▶ _Assigned task_: The lines from the start of the records through the one containing "Which total energy does the run end on?" are to be restated word for word; please include both ends.

### Data supplied

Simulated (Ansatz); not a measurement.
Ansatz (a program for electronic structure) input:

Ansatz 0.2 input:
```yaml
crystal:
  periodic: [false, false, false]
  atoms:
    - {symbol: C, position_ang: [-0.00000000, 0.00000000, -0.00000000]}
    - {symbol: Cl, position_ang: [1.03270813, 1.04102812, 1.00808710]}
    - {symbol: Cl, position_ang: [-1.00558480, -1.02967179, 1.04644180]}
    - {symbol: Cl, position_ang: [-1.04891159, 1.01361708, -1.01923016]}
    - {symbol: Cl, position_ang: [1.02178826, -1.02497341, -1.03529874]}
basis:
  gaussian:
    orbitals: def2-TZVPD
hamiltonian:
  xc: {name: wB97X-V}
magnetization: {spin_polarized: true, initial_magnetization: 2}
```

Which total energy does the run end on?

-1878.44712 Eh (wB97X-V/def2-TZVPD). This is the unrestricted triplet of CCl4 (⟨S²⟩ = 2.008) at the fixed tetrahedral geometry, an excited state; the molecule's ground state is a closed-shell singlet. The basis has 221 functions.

######

▶ _Exercise result_:
Simulated (Ansatz); not a measurement.
Ansatz (a program for electronic structure) input:

Ansatz 0.2 input:
```yaml
crystal:
  periodic: [false, false, false]
  atoms:
    - {symbol: C, position_ang: [-0.00000000, 0.00000000, -0.00000000]}
    - {symbol: Cl, position_ang: [1.03270813, 1.04102812, 1.00808710]}
    - {symbol: Cl, position_ang: [-1.00558480, -1.02967179, 1.04644180]}
    - {symbol: Cl, position_ang: [-1.04891159, 1.01361708, -1.01923016]}
    - {symbol: Cl, position_ang: [1.02178826, -1.02497341, -1.03529874]}
basis:
  gaussian:
    orbitals: def2-TZVPD
hamiltonian:
  xc: {name: wB97X-V}
magnetization: {spin_polarized: true, initial_magnetization: 2}
```

Which total energy does the run end on?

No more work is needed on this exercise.